__SOURCE DATA__:
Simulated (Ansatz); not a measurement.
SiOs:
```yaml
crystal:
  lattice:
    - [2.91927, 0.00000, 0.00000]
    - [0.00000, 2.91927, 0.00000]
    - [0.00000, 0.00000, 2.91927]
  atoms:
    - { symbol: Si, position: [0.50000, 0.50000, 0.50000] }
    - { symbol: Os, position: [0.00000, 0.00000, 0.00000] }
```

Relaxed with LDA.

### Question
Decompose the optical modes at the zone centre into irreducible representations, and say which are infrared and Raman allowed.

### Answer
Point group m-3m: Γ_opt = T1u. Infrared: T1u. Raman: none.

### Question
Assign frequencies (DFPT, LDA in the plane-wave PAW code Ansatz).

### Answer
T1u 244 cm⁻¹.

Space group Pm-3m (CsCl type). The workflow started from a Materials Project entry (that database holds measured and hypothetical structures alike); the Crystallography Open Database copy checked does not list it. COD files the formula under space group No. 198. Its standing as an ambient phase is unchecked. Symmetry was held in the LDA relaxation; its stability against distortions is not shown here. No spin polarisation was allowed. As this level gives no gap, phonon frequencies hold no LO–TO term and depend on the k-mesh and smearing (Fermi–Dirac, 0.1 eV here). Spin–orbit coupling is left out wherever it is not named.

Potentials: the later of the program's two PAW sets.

__REQUIREMENT__:
Reproduce exactly the first line of the listing and every line after it, through the one containing "Relaxed with LDA.". Nothing else belongs in the output.

__EXERCISE RESULT__:
Simulated (Ansatz); not a measurement.
SiOs:
```yaml
crystal:
  lattice:
    - [2.91927, 0.00000, 0.00000]
    - [0.00000, 2.91927, 0.00000]
    - [0.00000, 0.00000, 2.91927]
  atoms:
    - { symbol: Si, position: [0.50000, 0.50000, 0.50000] }
    - { symbol: Os, position: [0.00000, 0.00000, 0.00000] }
```

Relaxed with LDA.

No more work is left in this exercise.